Print the lines in the listing below that fall between the line with "Level of theory: DFT" and the line with "The density of states at", those two lines included, exactly as they stand and with nothing else.

▸ Data supplied:

════

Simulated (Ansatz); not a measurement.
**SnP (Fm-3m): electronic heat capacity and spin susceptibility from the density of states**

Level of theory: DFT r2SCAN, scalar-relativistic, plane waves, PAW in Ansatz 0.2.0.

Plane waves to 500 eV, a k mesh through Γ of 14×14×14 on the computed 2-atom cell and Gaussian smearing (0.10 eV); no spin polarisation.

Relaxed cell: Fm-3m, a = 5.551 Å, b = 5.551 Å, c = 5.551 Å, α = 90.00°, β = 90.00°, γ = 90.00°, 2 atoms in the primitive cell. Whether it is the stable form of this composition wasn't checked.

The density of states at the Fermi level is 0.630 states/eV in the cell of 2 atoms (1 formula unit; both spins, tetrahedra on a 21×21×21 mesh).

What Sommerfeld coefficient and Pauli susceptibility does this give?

════

▸ Answer section:
Level of theory: DFT r2SCAN, scalar-relativistic, plane waves, PAW in Ansatz 0.2.0.

Plane waves to 500 eV, a k mesh through Γ of 14×14×14 on the computed 2-atom cell and Gaussian smearing (0.10 eV); no spin polarisation.

Relaxed cell: Fm-3m, a = 5.551 Å, b = 5.551 Å, c = 5.551 Å, α = 90.00°, β = 90.00°, γ = 90.00°, 2 atoms in the primitive cell. Whether it is the stable form of this composition wasn't checked.

The density of states at the Fermi level is 0.630 states/eV in the cell of 2 atoms (1 formula unit; both spins, tetrahedra on a 21×21×21 mesh).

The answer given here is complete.